▶ _Task item_
Write out, word for word, the first line of the data below and every line after it through the one containing "The cell holds".

▶ _Excerpted data_
>>>
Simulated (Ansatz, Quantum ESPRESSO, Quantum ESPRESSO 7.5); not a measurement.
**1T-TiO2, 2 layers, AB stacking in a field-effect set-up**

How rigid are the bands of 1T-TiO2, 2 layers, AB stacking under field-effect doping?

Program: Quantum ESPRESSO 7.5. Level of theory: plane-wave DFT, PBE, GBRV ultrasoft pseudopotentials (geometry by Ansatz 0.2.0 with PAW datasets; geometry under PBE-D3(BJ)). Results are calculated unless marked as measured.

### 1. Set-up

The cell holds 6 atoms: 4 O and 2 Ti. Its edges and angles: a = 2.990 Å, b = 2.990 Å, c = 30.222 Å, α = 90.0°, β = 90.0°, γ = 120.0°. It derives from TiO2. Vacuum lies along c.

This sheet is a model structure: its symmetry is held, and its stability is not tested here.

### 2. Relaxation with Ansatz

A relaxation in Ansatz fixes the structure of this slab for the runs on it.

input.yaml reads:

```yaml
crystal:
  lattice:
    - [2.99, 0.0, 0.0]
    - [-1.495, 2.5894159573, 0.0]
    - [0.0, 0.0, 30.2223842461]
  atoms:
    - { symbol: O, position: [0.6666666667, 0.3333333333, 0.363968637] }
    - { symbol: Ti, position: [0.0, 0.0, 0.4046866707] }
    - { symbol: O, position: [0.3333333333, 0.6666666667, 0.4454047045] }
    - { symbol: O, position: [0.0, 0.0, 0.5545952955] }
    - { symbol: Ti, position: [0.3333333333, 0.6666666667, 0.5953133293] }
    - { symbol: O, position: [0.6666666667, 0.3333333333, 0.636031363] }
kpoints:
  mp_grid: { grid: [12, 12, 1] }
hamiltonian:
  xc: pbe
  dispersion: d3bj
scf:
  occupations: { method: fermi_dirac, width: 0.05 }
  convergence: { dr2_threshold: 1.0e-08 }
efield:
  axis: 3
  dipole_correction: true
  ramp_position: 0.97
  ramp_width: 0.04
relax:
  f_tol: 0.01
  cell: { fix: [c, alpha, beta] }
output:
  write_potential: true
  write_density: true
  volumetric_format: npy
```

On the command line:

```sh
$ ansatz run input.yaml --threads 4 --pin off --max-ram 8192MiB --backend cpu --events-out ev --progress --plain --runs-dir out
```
<<<

▶ _Response box_
Simulated (Ansatz, Quantum ESPRESSO, Quantum ESPRESSO 7.5); not a measurement.
**1T-TiO2, 2 layers, AB stacking in a field-effect set-up**

How rigid are the bands of 1T-TiO2, 2 layers, AB stacking under field-effect doping?

Program: Quantum ESPRESSO 7.5. Level of theory: plane-wave DFT, PBE, GBRV ultrasoft pseudopotentials (geometry by Ansatz 0.2.0 with PAW datasets; geometry under PBE-D3(BJ)). Results are calculated unless marked as measured.

### 1. Set-up

The cell holds 6 atoms: 4 O and 2 Ti. Its edges and angles: a = 2.990 Å, b = 2.990 Å, c = 30.222 Å, α = 90.0°, β = 90.0°, γ = 120.0°. It derives from TiO2. Vacuum lies along c.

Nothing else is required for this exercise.